-- Opening Marker --

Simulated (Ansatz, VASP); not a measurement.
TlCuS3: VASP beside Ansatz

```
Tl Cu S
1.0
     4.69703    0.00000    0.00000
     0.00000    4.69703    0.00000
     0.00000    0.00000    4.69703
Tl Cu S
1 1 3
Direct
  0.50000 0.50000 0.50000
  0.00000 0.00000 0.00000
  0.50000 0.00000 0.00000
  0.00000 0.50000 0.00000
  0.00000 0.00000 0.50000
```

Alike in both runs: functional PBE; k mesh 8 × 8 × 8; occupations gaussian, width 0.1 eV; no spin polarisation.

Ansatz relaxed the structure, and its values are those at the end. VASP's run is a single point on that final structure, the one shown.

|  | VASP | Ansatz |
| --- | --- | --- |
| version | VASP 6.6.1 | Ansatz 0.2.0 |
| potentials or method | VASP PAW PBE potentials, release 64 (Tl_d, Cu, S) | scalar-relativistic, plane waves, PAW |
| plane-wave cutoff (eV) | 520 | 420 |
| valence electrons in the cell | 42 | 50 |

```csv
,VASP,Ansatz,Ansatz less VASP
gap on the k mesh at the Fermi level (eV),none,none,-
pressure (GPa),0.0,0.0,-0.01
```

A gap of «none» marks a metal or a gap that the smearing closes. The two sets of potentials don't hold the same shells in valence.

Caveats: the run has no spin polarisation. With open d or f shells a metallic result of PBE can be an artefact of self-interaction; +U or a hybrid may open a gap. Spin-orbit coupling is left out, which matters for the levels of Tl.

-- Closing Marker --

### Work task:
Once more, set down the full listing, verbatim.

### Result:
Simulated (Ansatz, VASP); not a measurement.
TlCuS3: VASP beside Ansatz

```
Tl Cu S
1.0
     4.69703    0.00000    0.00000
     0.00000    4.69703    0.00000
     0.00000    0.00000    4.69703
Tl Cu S
1 1 3
Direct
  0.50000 0.50000 0.50000
  0.00000 0.00000 0.00000
  0.50000 0.00000 0.00000
  0.00000 0.50000 0.00000
  0.00000 0.00000 0.50000
```

Alike in both runs: functional PBE; k mesh 8 × 8 × 8; occupations gaussian, width 0.1 eV; no spin polarisation.

Ansatz relaxed the structure, and its values are those at the end. VASP's run is a single point on that final structure, the one shown.

|  | VASP | Ansatz |
| --- | --- | --- |
| version | VASP 6.6.1 | Ansatz 0.2.0 |
| potentials or method | VASP PAW PBE potentials, release 64 (Tl_d, Cu, S) | scalar-relativistic, plane waves, PAW |
| plane-wave cutoff (eV) | 520 | 420 |
| valence electrons in the cell | 42 | 50 |

```csv
,VASP,Ansatz,Ansatz less VASP
gap on the k mesh at the Fermi level (eV),none,none,-
pressure (GPa),0.0,0.0,-0.01
```

A gap of «none» marks a metal or a gap that the smearing closes. The two sets of potentials don't hold the same shells in valence.

Caveats: the run has no spin polarisation. With open d or f shells a metallic result of PBE can be an artefact of self-interaction; +U or a hybrid may open a gap. Spin-orbit coupling is left out, which matters for the levels of Tl.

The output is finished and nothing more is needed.